#### [ACTIVITY]
Verbatim output of the full listing is required.

#### [DATA UNDER STUDY]
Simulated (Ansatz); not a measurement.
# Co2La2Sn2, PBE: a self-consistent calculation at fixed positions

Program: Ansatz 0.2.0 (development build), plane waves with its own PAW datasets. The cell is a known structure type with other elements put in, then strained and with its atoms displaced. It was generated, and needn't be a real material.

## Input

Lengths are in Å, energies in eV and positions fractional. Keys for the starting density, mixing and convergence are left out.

#### [WRITTEN ANSWER]
Simulated (Ansatz); not a measurement.
# Co2La2Sn2, PBE: a self-consistent calculation at fixed positions

Program: Ansatz 0.2.0 (development build), plane waves with its own PAW datasets. The cell is a known structure type with other elements put in, then strained and with its atoms displaced. It was generated, and needn't be a real material.

## Input

Lengths are in Å, energies in eV and positions fractional. Keys for the starting density, mixing and convergence are left out.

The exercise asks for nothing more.